## Work request:
Would you copy out the whole listing exactly as given?

## Data for analysis:
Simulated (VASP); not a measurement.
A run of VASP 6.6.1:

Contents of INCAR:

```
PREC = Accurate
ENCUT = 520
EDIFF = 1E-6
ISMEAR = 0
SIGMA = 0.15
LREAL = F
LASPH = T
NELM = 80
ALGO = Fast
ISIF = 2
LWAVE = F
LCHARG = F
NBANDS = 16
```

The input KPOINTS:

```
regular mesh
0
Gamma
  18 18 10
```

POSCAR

## Worked solution:
Simulated (VASP); not a measurement.
A run of VASP 6.6.1:

Contents of INCAR:

```
PREC = Accurate
ENCUT = 520
EDIFF = 1E-6
ISMEAR = 0
SIGMA = 0.15
LREAL = F
LASPH = T
NELM = 80
ALGO = Fast
ISIF = 2
LWAVE = F
LCHARG = F
NBANDS = 16
```

The input KPOINTS:

```
regular mesh
0
Gamma
  18 18 10
```

POSCAR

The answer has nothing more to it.